The data must be returned exactly. No line may be left out.

### Supplied material
------------------------

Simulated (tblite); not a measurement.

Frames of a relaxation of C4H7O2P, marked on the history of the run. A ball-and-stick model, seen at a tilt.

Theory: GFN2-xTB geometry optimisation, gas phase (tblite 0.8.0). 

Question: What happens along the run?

------------------------

### Exercise solution
Simulated (tblite); not a measurement.

Frames of a relaxation of C4H7O2P, marked on the history of the run. A ball-and-stick model, seen at a tilt.

Theory: GFN2-xTB geometry optimisation, gas phase (tblite 0.8.0). 

Question: What happens along the run?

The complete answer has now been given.